*** RECORDS PROVIDED Section Begins ***

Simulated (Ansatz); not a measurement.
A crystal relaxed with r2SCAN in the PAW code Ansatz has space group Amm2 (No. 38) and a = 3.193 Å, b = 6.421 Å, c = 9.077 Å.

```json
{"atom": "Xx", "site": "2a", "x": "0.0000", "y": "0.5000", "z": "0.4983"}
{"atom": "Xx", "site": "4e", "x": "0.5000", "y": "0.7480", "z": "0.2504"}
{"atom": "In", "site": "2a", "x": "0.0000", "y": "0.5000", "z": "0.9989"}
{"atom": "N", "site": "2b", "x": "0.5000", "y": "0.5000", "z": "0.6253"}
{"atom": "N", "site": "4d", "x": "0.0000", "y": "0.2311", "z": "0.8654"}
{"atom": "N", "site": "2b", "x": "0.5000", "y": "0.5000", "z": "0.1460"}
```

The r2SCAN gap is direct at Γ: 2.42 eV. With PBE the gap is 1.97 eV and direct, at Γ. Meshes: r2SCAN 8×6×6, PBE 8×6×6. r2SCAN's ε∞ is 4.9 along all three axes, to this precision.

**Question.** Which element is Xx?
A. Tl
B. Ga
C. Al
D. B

*** RECORDS PROVIDED Section Ends ***

Could you output, exactly and with nothing else, the lines from the start of the records through the line containing "The r2SCAN gap"?

- TASK SOLUTION -
Simulated (Ansatz); not a measurement.
A crystal relaxed with r2SCAN in the PAW code Ansatz has space group Amm2 (No. 38) and a = 3.193 Å, b = 6.421 Å, c = 9.077 Å.

```json
{"atom": "Xx", "site": "2a", "x": "0.0000", "y": "0.5000", "z": "0.4983"}
{"atom": "Xx", "site": "4e", "x": "0.5000", "y": "0.7480", "z": "0.2504"}
{"atom": "In", "site": "2a", "x": "0.0000", "y": "0.5000", "z": "0.9989"}
{"atom": "N", "site": "2b", "x": "0.5000", "y": "0.5000", "z": "0.6253"}
{"atom": "N", "site": "4d", "x": "0.0000", "y": "0.2311", "z": "0.8654"}
{"atom": "N", "site": "2b", "x": "0.5000", "y": "0.5000", "z": "0.1460"}
```

The r2SCAN gap is direct at Γ: 2.42 eV. With PBE the gap is 1.97 eV and direct, at Γ. Meshes: r2SCAN 8×6×6, PBE 8×6×6. r2SCAN's ε∞ is 4.9 along all three axes, to this precision.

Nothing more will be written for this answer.